**Action item**
Would you write out, word for word, each line of the records below from the top through the one holding "The cell holds"?

************

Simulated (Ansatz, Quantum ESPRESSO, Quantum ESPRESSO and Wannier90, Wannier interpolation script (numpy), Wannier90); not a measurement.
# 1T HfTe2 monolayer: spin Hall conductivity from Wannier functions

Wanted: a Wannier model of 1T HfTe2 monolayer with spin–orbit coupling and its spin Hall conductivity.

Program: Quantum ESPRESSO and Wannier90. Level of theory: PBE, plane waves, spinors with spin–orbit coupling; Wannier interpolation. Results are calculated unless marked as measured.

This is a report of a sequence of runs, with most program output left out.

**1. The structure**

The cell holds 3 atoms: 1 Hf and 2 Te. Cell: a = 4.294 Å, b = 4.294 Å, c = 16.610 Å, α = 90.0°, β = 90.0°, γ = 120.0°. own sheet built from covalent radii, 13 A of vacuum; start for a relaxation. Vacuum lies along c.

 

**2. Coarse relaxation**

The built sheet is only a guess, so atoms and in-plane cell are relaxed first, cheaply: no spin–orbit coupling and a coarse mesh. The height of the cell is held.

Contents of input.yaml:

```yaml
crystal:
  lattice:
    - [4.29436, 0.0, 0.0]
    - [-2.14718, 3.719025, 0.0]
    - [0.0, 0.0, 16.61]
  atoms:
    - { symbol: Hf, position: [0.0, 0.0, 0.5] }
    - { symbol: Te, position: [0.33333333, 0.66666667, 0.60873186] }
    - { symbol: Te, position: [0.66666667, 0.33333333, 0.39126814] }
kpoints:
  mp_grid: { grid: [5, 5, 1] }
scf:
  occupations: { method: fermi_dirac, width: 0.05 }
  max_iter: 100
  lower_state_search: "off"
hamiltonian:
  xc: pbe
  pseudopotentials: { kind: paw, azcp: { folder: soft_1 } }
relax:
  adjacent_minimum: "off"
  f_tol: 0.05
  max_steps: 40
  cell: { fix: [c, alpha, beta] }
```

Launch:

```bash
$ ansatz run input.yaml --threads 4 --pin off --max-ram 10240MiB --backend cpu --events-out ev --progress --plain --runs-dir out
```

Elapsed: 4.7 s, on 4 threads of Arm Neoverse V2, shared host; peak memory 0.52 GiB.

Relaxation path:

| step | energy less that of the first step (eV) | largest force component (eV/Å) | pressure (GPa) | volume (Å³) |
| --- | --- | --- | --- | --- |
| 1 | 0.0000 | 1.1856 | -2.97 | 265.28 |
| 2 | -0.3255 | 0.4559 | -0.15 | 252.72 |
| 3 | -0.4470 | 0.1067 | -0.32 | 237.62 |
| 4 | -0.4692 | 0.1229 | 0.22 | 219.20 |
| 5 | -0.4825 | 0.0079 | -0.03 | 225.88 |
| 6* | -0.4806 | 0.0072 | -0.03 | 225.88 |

************

**Answer space**
Simulated (Ansatz, Quantum ESPRESSO, Quantum ESPRESSO and Wannier90, Wannier interpolation script (numpy), Wannier90); not a measurement.
# 1T HfTe2 monolayer: spin Hall conductivity from Wannier functions

Wanted: a Wannier model of 1T HfTe2 monolayer with spin–orbit coupling and its spin Hall conductivity.

Program: Quantum ESPRESSO and Wannier90. Level of theory: PBE, plane waves, spinors with spin–orbit coupling; Wannier interpolation. Results are calculated unless marked as measured.

This is a report of a sequence of runs, with most program output left out.

**1. The structure**

The cell holds 3 atoms: 1 Hf and 2 Te. Cell: a = 4.294 Å, b = 4.294 Å, c = 16.610 Å, α = 90.0°, β = 90.0°, γ = 120.0°. own sheet built from covalent radii, 13 A of vacuum; start for a relaxation. Vacuum lies along c.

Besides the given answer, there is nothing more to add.